## WORK TASK:
Your output should be the lines of the data that follow, reproduced exactly from the first through the line bearing "C3H7O, doublet, geometry".

========
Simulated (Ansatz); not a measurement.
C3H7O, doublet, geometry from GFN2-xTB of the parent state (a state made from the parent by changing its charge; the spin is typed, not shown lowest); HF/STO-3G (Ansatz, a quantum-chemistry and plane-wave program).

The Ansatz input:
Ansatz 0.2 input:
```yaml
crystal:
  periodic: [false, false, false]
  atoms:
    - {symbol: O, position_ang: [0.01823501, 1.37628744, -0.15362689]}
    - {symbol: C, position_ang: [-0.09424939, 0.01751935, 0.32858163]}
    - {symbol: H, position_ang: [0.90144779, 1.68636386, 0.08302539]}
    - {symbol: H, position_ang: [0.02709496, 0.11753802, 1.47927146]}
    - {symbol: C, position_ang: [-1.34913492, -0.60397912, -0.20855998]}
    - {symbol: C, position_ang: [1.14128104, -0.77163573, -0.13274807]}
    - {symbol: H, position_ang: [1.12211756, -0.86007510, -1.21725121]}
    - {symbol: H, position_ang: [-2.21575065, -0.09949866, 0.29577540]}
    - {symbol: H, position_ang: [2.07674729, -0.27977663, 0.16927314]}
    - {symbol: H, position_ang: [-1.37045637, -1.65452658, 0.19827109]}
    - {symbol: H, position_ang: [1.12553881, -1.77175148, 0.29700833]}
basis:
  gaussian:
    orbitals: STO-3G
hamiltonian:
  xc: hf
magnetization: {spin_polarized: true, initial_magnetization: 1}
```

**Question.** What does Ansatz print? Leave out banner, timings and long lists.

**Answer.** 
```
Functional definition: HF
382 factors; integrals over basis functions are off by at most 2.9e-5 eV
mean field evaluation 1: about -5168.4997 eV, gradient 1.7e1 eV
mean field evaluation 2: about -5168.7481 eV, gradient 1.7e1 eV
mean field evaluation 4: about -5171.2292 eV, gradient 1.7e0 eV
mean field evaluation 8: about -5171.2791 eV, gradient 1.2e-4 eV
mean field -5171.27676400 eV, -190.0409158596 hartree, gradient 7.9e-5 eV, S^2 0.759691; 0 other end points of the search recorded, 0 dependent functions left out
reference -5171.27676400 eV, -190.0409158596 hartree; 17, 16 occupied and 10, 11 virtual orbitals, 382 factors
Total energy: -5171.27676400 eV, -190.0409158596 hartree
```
========

## EXERCISE ANSWER:
Simulated (Ansatz); not a measurement.
C3H7O, doublet, geometry from GFN2-xTB of the parent state (a state made from the parent by changing its charge; the spin is typed, not shown lowest); HF/STO-3G (Ansatz, a quantum-chemistry and plane-wave program).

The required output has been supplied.